Work task - Could you print every line from the first one of the records below through the line containing "-24.4 | 0.00 |", with both included and nothing else?

[[ Provided information, beginning ]]
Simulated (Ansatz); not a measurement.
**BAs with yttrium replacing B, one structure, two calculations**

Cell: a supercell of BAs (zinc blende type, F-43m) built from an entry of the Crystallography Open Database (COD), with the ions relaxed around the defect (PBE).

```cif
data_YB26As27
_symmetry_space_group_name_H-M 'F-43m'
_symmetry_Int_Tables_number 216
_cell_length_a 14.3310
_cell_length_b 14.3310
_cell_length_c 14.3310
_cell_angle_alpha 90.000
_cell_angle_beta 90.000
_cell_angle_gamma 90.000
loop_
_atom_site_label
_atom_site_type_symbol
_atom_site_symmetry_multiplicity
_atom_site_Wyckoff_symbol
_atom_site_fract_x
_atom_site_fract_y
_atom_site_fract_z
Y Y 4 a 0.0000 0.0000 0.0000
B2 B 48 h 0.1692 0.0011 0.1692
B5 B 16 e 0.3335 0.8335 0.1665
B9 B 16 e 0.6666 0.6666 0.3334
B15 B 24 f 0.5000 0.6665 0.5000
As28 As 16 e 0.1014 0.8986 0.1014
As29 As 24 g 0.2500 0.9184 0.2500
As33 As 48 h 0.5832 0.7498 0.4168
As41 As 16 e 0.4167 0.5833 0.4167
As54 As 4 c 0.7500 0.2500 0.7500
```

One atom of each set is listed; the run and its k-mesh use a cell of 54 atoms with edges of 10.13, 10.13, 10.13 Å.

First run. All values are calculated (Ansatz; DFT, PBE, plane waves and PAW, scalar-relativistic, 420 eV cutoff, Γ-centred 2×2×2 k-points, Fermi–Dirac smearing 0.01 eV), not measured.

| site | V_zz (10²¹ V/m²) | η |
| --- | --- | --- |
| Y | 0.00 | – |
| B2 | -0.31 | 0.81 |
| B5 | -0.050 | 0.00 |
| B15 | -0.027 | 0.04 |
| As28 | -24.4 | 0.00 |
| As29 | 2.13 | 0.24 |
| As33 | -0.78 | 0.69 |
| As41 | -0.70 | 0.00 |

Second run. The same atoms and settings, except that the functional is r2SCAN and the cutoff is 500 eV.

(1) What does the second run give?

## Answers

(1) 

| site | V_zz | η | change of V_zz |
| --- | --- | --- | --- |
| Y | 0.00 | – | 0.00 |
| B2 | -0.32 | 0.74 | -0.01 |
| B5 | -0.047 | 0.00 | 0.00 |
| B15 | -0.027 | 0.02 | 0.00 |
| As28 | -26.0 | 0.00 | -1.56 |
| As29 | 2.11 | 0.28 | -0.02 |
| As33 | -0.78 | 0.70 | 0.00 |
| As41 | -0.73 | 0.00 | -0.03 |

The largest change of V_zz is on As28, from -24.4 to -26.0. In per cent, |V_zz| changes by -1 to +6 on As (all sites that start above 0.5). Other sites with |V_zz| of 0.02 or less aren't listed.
[[ Provided information, end ]]

Worked solution -
Simulated (Ansatz); not a measurement.
**BAs with yttrium replacing B, one structure, two calculations**

Cell: a supercell of BAs (zinc blende type, F-43m) built from an entry of the Crystallography Open Database (COD), with the ions relaxed around the defect (PBE).

```cif
data_YB26As27
_symmetry_space_group_name_H-M 'F-43m'
_symmetry_Int_Tables_number 216
_cell_length_a 14.3310
_cell_length_b 14.3310
_cell_length_c 14.3310
_cell_angle_alpha 90.000
_cell_angle_beta 90.000
_cell_angle_gamma 90.000
loop_
_atom_site_label
_atom_site_type_symbol
_atom_site_symmetry_multiplicity
_atom_site_Wyckoff_symbol
_atom_site_fract_x
_atom_site_fract_y
_atom_site_fract_z
Y Y 4 a 0.0000 0.0000 0.0000
B2 B 48 h 0.1692 0.0011 0.1692
B5 B 16 e 0.3335 0.8335 0.1665
B9 B 16 e 0.6666 0.6666 0.3334
B15 B 24 f 0.5000 0.6665 0.5000
As28 As 16 e 0.1014 0.8986 0.1014
As29 As 24 g 0.2500 0.9184 0.2500
As33 As 48 h 0.5832 0.7498 0.4168
As41 As 16 e 0.4167 0.5833 0.4167
As54 As 4 c 0.7500 0.2500 0.7500
```

One atom of each set is listed; the run and its k-mesh use a cell of 54 atoms with edges of 10.13, 10.13, 10.13 Å.

First run. All values are calculated (Ansatz; DFT, PBE, plane waves and PAW, scalar-relativistic, 420 eV cutoff, Γ-centred 2×2×2 k-points, Fermi–Dirac smearing 0.01 eV), not measured.

| site | V_zz (10²¹ V/m²) | η |
| --- | --- | --- |
| Y | 0.00 | – |
| B2 | -0.31 | 0.81 |
| B5 | -0.050 | 0.00 |
| B15 | -0.027 | 0.04 |
| As28 | -24.4 | 0.00 |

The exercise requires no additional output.